Information provided:
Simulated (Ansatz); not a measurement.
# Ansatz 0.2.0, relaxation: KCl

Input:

Action item: The first line of the records and every line down to the line with "# Ansatz 0.2.0, relaxation: KCl" must be quoted exactly; leave out all else.

Written reply:
Simulated (Ansatz); not a measurement.
# Ansatz 0.2.0, relaxation: KCl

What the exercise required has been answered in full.